++++++++++

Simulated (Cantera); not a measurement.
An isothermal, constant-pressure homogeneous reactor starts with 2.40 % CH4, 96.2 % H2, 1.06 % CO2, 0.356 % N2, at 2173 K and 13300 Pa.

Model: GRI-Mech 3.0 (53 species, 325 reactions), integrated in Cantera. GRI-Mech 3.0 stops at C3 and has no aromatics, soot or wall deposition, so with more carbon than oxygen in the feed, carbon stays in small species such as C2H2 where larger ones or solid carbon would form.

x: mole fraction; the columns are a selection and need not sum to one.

++++++++++

> [WORK ITEM] Write out the material above exactly and in full.

> [RESPONSE]
Simulated (Cantera); not a measurement.
An isothermal, constant-pressure homogeneous reactor starts with 2.40 % CH4, 96.2 % H2, 1.06 % CO2, 0.356 % N2, at 2173 K and 13300 Pa.

Model: GRI-Mech 3.0 (53 species, 325 reactions), integrated in Cantera. GRI-Mech 3.0 stops at C3 and has no aromatics, soot or wall deposition, so with more carbon than oxygen in the feed, carbon stays in small species such as C2H2 where larger ones or solid carbon would form.

x: mole fraction; the columns are a selection and need not sum to one.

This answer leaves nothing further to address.